▶ Assigned task
Reproduce every entry precisely as written.

-------- Provided records --------

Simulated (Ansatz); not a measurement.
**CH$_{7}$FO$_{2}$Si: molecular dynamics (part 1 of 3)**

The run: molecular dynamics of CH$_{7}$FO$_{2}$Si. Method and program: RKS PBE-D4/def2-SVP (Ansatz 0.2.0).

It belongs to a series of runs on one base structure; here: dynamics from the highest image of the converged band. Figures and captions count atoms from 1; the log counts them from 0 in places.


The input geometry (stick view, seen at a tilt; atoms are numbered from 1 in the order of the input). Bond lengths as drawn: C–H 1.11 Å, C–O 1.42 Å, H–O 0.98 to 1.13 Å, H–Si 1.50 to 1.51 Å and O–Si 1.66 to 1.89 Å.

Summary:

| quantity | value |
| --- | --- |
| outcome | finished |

--------

▶ Exercise solution
Simulated (Ansatz); not a measurement.
**CH$_{7}$FO$_{2}$Si: molecular dynamics (part 1 of 3)**

The run: molecular dynamics of CH$_{7}$FO$_{2}$Si. Method and program: RKS PBE-D4/def2-SVP (Ansatz 0.2.0).

It belongs to a series of runs on one base structure; here: dynamics from the highest image of the converged band. Figures and captions count atoms from 1; the log counts them from 0 in places.


The input geometry (stick view, seen at a tilt; atoms are numbered from 1 in the order of the input). Bond lengths as drawn: C–H 1.11 Å, C–O 1.42 Å, H–O 0.98 to 1.13 Å, H–Si 1.50 to 1.51 Å and O–Si 1.66 to 1.89 Å.

Summary:

| quantity | value |
| --- | --- |
| outcome | finished |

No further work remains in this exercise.